• Records provided:
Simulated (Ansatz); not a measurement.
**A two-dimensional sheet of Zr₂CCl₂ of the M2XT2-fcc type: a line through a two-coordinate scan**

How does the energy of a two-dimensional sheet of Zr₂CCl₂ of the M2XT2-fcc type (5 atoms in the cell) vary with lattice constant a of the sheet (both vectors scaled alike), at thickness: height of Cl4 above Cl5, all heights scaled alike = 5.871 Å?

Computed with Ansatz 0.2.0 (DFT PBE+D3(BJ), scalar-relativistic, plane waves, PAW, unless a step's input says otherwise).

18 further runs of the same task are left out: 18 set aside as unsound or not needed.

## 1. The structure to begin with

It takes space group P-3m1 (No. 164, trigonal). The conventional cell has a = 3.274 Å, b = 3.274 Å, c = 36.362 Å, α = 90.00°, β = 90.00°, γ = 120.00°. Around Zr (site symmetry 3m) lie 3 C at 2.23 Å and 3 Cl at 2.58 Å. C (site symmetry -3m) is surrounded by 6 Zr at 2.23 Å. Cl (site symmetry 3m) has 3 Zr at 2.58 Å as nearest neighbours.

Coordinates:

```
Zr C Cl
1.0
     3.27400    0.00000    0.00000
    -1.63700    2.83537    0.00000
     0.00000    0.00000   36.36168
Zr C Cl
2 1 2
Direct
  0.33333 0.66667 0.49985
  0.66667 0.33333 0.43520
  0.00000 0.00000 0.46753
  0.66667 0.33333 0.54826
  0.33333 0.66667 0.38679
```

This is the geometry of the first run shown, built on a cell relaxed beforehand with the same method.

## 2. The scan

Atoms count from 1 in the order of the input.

• Work item:
Starting at the top of the data above, repeat every line exactly until the line containing "18 further runs" has been given, then stop.

• Task answer:
Simulated (Ansatz); not a measurement.
**A two-dimensional sheet of Zr₂CCl₂ of the M2XT2-fcc type: a line through a two-coordinate scan**

How does the energy of a two-dimensional sheet of Zr₂CCl₂ of the M2XT2-fcc type (5 atoms in the cell) vary with lattice constant a of the sheet (both vectors scaled alike), at thickness: height of Cl4 above Cl5, all heights scaled alike = 5.871 Å?

Computed with Ansatz 0.2.0 (DFT PBE+D3(BJ), scalar-relativistic, plane waves, PAW, unless a step's input says otherwise).

18 further runs of the same task are left out: 18 set aside as unsound or not needed.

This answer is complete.